The records that follow must be transcribed in full, without any change.

[ENTRIES SUPPLIED]

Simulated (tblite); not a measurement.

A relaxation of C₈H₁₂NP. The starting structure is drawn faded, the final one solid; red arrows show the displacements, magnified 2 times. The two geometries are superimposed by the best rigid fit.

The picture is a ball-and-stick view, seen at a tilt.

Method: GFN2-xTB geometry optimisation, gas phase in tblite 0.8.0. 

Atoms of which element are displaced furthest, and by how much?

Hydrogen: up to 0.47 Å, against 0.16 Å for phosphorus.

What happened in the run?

[/ENTRIES SUPPLIED]

=== EXERCISE RESULT ===
Simulated (tblite); not a measurement.

A relaxation of C₈H₁₂NP. The starting structure is drawn faded, the final one solid; red arrows show the displacements, magnified 2 times. The two geometries are superimposed by the best rigid fit.

The picture is a ball-and-stick view, seen at a tilt.

Method: GFN2-xTB geometry optimisation, gas phase in tblite 0.8.0. 

Atoms of which element are displaced furthest, and by how much?

Hydrogen: up to 0.47 Å, against 0.16 Å for phosphorus.

What happened in the run?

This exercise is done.